──────

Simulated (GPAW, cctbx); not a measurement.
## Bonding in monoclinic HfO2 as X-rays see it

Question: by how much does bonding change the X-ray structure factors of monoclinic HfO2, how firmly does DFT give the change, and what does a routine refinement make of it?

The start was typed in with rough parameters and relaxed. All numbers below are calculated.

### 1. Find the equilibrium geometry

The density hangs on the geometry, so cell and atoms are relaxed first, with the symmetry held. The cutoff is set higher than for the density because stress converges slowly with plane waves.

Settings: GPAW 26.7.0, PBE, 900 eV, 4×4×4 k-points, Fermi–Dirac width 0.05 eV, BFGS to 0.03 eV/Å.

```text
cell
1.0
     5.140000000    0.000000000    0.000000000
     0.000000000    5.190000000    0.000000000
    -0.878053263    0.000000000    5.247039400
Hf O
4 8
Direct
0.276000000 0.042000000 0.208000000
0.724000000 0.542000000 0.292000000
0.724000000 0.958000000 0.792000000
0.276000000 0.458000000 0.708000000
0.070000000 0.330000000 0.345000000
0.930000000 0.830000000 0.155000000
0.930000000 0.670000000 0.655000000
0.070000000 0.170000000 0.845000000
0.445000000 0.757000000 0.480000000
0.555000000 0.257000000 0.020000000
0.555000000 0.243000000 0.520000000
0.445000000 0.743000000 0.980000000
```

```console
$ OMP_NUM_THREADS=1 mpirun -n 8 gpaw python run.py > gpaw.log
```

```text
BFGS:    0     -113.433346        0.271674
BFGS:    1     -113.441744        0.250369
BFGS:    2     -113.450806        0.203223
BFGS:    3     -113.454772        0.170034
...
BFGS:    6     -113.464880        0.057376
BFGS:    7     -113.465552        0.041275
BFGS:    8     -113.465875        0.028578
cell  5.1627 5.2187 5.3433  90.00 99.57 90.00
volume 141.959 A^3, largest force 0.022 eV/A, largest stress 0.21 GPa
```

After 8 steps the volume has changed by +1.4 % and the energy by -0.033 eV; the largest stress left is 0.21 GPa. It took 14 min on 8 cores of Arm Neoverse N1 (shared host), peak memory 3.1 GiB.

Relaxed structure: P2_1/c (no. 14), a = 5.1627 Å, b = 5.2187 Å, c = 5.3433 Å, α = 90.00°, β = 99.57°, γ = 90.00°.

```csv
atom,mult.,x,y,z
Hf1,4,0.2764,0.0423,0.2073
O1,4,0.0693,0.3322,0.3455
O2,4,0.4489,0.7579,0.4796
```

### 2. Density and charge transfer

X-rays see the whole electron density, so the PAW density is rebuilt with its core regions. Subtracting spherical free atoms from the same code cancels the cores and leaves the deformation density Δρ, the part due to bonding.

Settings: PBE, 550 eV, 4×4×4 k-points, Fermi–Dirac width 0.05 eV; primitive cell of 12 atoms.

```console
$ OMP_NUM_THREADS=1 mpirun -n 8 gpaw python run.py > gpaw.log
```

──────

## Brief:
Write down, word for word, the lines above from the one containing "The density hangs" through the one containing "X-rays see the", both ends included.

## Task answer:
The density hangs on the geometry, so cell and atoms are relaxed first, with the symmetry held. The cutoff is set higher than for the density because stress converges slowly with plane waves.

Settings: GPAW 26.7.0, PBE, 900 eV, 4×4×4 k-points, Fermi–Dirac width 0.05 eV, BFGS to 0.03 eV/Å.

```text
cell
1.0
     5.140000000    0.000000000    0.000000000
     0.000000000    5.190000000    0.000000000
    -0.878053263    0.000000000    5.247039400
Hf O
4 8
Direct
0.276000000 0.042000000 0.208000000
0.724000000 0.542000000 0.292000000
0.724000000 0.958000000 0.792000000
0.276000000 0.458000000 0.708000000
0.070000000 0.330000000 0.345000000
0.930000000 0.830000000 0.155000000
0.930000000 0.670000000 0.655000000
0.070000000 0.170000000 0.845000000
0.445000000 0.757000000 0.480000000
0.555000000 0.257000000 0.020000000
0.555000000 0.243000000 0.520000000
0.445000000 0.743000000 0.980000000
```

```console
$ OMP_NUM_THREADS=1 mpirun -n 8 gpaw python run.py > gpaw.log
```

```text
BFGS:    0     -113.433346        0.271674
BFGS:    1     -113.441744        0.250369
BFGS:    2     -113.450806        0.203223
BFGS:    3     -113.454772        0.170034
...
BFGS:    6     -113.464880        0.057376
BFGS:    7     -113.465552        0.041275
BFGS:    8     -113.465875        0.028578
cell  5.1627 5.2187 5.3433  90.00 99.57 90.00
volume 141.959 A^3, largest force 0.022 eV/A, largest stress 0.21 GPa
```

After 8 steps the volume has changed by +1.4 % and the energy by -0.033 eV; the largest stress left is 0.21 GPa. It took 14 min on 8 cores of Arm Neoverse N1 (shared host), peak memory 3.1 GiB.

Relaxed structure: P2_1/c (no. 14), a = 5.1627 Å, b = 5.2187 Å, c = 5.3433 Å, α = 90.00°, β = 99.57°, γ = 90.00°.

```csv
atom,mult.,x,y,z
Hf1,4,0.2764,0.0423,0.2073
O1,4,0.0693,0.3322,0.3455
O2,4,0.4489,0.7579,0.4796
```

### 2. Density and charge transfer

X-rays see the whole electron density, so the PAW density is rebuilt with its core regions. Subtracting spherical free atoms from the same code cancels the cores and leaves the deformation density Δρ, the part due to bonding.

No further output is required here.